* _Data to examine_
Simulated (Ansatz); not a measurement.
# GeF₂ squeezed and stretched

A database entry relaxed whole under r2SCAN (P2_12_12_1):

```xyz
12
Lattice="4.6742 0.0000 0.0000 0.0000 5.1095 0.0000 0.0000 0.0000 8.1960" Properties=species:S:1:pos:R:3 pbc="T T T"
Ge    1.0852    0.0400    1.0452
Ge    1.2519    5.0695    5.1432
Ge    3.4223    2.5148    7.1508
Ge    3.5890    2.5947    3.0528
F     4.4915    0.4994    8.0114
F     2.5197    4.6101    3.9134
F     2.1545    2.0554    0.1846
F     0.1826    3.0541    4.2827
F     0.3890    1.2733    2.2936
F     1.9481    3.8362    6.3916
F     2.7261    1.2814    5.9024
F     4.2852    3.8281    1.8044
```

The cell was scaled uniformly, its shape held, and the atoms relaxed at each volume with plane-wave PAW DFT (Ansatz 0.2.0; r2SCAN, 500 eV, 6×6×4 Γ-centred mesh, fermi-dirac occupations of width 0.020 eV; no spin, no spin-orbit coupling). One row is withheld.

* _Brief_
Everything in the data must be repeated exactly; leave no line out.

* _Task answer_
Simulated (Ansatz); not a measurement.
# GeF₂ squeezed and stretched

A database entry relaxed whole under r2SCAN (P2_12_12_1):

```xyz
12
Lattice="4.6742 0.0000 0.0000 0.0000 5.1095 0.0000 0.0000 0.0000 8.1960" Properties=species:S:1:pos:R:3 pbc="T T T"
Ge    1.0852    0.0400    1.0452
Ge    1.2519    5.0695    5.1432
Ge    3.4223    2.5148    7.1508
Ge    3.5890    2.5947    3.0528
F     4.4915    0.4994    8.0114
F     2.5197    4.6101    3.9134
F     2.1545    2.0554    0.1846
F     0.1826    3.0541    4.2827
F     0.3890    1.2733    2.2936
F     1.9481    3.8362    6.3916
F     2.7261    1.2814    5.9024
F     4.2852    3.8281    1.8044
```

The cell was scaled uniformly, its shape held, and the atoms relaxed at each volume with plane-wave PAW DFT (Ansatz 0.2.0; r2SCAN, 500 eV, 6×6×4 Γ-centred mesh, fermi-dirac occupations of width 0.020 eV; no spin, no spin-orbit coupling). One row is withheld.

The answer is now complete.